- Requirement
Everything from the first line below through the line with "Aim: the second-order" is to be transcribed exactly, and nothing past it.

(Dataset excerpts)
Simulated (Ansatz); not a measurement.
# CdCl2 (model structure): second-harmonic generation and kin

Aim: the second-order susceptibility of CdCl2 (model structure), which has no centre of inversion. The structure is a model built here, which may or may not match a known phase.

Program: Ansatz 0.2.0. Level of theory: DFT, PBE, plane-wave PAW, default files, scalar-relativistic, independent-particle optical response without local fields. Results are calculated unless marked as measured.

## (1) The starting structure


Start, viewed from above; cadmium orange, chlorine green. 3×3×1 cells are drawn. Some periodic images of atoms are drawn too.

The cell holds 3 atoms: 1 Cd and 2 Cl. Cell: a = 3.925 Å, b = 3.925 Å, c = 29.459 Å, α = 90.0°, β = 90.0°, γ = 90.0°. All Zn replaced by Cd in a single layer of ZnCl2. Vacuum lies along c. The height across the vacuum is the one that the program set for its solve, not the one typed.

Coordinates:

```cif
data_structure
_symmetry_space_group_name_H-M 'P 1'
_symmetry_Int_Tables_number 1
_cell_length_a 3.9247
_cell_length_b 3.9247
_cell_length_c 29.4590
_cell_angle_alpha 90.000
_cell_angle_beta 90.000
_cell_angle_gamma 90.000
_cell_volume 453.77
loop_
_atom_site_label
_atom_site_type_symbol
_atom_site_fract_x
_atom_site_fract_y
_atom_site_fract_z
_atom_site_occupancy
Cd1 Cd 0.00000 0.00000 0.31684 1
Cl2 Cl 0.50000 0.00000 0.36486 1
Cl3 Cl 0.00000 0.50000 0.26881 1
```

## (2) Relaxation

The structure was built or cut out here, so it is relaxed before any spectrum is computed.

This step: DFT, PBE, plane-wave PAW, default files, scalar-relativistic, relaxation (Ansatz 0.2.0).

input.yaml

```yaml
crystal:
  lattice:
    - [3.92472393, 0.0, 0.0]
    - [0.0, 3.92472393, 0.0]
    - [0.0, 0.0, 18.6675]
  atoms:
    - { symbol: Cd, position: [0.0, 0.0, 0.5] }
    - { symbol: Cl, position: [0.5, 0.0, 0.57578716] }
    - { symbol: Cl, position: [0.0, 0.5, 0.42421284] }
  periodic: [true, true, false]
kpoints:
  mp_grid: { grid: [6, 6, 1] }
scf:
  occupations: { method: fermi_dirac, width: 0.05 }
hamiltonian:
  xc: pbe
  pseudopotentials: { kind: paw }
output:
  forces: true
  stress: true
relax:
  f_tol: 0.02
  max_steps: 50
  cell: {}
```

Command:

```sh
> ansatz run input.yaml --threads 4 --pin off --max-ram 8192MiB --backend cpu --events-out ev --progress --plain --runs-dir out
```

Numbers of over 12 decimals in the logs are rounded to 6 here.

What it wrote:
(End Dataset excerpts)

- Written answer
Simulated (Ansatz); not a measurement.
# CdCl2 (model structure): second-harmonic generation and kin

Aim: the second-order susceptibility of CdCl2 (model structure), which has no centre of inversion. The structure is a model built here, which may or may not match a known phase.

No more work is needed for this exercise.